* Given information:
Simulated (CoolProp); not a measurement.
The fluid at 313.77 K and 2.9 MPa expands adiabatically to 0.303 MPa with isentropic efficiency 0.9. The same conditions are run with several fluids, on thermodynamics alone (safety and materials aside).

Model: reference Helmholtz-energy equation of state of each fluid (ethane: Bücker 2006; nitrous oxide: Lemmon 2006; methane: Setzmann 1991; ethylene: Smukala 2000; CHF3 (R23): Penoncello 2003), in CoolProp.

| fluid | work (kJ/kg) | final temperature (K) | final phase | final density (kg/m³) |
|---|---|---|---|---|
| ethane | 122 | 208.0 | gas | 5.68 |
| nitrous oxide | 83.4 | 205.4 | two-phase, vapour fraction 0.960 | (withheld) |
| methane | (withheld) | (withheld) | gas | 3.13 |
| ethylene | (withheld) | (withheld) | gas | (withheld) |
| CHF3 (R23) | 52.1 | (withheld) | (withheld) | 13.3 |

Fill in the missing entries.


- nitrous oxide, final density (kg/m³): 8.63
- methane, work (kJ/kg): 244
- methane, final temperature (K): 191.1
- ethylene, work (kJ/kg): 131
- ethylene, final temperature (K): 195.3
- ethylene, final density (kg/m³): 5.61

* Work order:
Begin with the first line of the listing above and write out each line exactly, ending with the line that contains "0.960 | (withheld) |".

* Exercise answer:
Simulated (CoolProp); not a measurement.
The fluid at 313.77 K and 2.9 MPa expands adiabatically to 0.303 MPa with isentropic efficiency 0.9. The same conditions are run with several fluids, on thermodynamics alone (safety and materials aside).

Model: reference Helmholtz-energy equation of state of each fluid (ethane: Bücker 2006; nitrous oxide: Lemmon 2006; methane: Setzmann 1991; ethylene: Smukala 2000; CHF3 (R23): Penoncello 2003), in CoolProp.

| fluid | work (kJ/kg) | final temperature (K) | final phase | final density (kg/m³) |
|---|---|---|---|---|
| ethane | 122 | 208.0 | gas | 5.68 |
| nitrous oxide | 83.4 | 205.4 | two-phase, vapour fraction 0.960 | (withheld) |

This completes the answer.